* _REQUIREMENT_:
The material must be repeated exactly, with every line intact.

[[ DATA RECORDS open ]]
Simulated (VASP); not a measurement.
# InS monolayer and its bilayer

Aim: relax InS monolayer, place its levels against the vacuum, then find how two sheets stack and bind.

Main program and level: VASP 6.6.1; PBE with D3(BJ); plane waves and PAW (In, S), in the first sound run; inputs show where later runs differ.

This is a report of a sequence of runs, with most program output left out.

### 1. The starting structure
[[ DATA RECORDS closed ]]

* _TASK ANSWER_:
Simulated (VASP); not a measurement.
# InS monolayer and its bilayer

Aim: relax InS monolayer, place its levels against the vacuum, then find how two sheets stack and bind.

Main program and level: VASP 6.6.1; PBE with D3(BJ); plane waves and PAW (In, S), in the first sound run; inputs show where later runs differ.

This is a report of a sequence of runs, with most program output left out.

### 1. The starting structure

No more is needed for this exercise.